§ **Data supplied**:
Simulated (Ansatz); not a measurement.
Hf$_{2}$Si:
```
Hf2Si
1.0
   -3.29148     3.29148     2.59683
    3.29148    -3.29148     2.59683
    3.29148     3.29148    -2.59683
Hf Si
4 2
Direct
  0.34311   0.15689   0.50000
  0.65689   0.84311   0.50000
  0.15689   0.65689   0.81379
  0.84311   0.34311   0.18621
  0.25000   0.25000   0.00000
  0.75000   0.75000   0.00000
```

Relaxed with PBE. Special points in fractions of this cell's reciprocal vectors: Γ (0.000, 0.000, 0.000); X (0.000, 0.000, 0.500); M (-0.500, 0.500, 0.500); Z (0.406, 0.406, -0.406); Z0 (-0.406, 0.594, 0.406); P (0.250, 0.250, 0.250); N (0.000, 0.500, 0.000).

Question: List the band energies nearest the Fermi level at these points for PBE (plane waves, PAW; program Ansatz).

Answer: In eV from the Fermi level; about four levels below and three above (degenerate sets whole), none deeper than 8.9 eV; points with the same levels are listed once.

§ **Work item**:
Every entry above should be transcribed exactly as it appears.

§ **Exercise output**:
Simulated (Ansatz); not a measurement.
Hf$_{2}$Si:
```
Hf2Si
1.0
   -3.29148     3.29148     2.59683
    3.29148    -3.29148     2.59683
    3.29148     3.29148    -2.59683
Hf Si
4 2
Direct
  0.34311   0.15689   0.50000
  0.65689   0.84311   0.50000
  0.15689   0.65689   0.81379
  0.84311   0.34311   0.18621
  0.25000   0.25000   0.00000
  0.75000   0.75000   0.00000
```

Relaxed with PBE. Special points in fractions of this cell's reciprocal vectors: Γ (0.000, 0.000, 0.000); X (0.000, 0.000, 0.500); M (-0.500, 0.500, 0.500); Z (0.406, 0.406, -0.406); Z0 (-0.406, 0.594, 0.406); P (0.250, 0.250, 0.250); N (0.000, 0.500, 0.000).

Question: List the band energies nearest the Fermi level at these points for PBE (plane waves, PAW; program Ansatz).

Answer: In eV from the Fermi level; about four levels below and three above (degenerate sets whole), none deeper than 8.9 eV; points with the same levels are listed once.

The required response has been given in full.